ACTIVITY => When the line containing "## GaN: G0W0 gap of a sheet against vacuum" is found in the data below, copy it and each line after it through the line containing "The run keeps", exactly and with no others.

%%

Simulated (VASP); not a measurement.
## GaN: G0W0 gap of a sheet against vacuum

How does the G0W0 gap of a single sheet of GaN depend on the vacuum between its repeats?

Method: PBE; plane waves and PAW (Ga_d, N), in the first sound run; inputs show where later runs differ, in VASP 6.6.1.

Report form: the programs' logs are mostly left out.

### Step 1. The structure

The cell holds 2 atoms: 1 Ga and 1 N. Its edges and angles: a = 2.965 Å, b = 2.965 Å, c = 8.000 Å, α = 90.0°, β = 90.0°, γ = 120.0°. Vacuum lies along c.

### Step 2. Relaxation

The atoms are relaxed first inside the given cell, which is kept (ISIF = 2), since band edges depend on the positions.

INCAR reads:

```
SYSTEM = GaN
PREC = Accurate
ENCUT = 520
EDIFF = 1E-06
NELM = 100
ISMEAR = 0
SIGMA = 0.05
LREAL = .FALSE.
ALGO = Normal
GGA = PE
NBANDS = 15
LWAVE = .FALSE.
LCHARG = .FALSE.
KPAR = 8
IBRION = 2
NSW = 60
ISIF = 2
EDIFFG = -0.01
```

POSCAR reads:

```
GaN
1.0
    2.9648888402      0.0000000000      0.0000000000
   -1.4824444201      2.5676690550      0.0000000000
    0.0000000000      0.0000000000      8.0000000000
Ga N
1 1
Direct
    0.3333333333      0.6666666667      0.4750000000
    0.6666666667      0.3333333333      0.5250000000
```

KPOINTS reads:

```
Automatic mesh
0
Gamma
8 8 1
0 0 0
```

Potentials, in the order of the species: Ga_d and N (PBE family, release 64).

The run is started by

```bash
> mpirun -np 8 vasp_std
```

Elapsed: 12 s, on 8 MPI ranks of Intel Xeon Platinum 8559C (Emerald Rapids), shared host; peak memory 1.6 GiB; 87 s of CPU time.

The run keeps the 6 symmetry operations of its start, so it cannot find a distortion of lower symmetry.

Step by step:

%%

ANSWER SECTION =>
## GaN: G0W0 gap of a sheet against vacuum

How does the G0W0 gap of a single sheet of GaN depend on the vacuum between its repeats?

Method: PBE; plane waves and PAW (Ga_d, N), in the first sound run; inputs show where later runs differ, in VASP 6.6.1.

Report form: the programs' logs are mostly left out.

### Step 1. The structure

The cell holds 2 atoms: 1 Ga and 1 N. Its edges and angles: a = 2.965 Å, b = 2.965 Å, c = 8.000 Å, α = 90.0°, β = 90.0°, γ = 120.0°. Vacuum lies along c.

### Step 2. Relaxation

The atoms are relaxed first inside the given cell, which is kept (ISIF = 2), since band edges depend on the positions.

INCAR reads:

```
SYSTEM = GaN
PREC = Accurate
ENCUT = 520
EDIFF = 1E-06
NELM = 100
ISMEAR = 0
SIGMA = 0.05
LREAL = .FALSE.
ALGO = Normal
GGA = PE
NBANDS = 15
LWAVE = .FALSE.
LCHARG = .FALSE.
KPAR = 8
IBRION = 2
NSW = 60
ISIF = 2
EDIFFG = -0.01
```

POSCAR reads:

```
GaN
1.0
    2.9648888402      0.0000000000      0.0000000000
   -1.4824444201      2.5676690550      0.0000000000
    0.0000000000      0.0000000000      8.0000000000
Ga N
1 1
Direct
    0.3333333333      0.6666666667      0.4750000000
    0.6666666667      0.3333333333      0.5250000000
```

KPOINTS reads:

```
Automatic mesh
0
Gamma
8 8 1
0 0 0
```

Potentials, in the order of the species: Ga_d and N (PBE family, release 64).

The run is started by

```bash
> mpirun -np 8 vasp_std
```

Elapsed: 12 s, on 8 MPI ranks of Intel Xeon Platinum 8559C (Emerald Rapids), shared host; peak memory 1.6 GiB; 87 s of CPU time.

The run keeps the 6 symmetry operations of its start, so it cannot find a distortion of lower symmetry.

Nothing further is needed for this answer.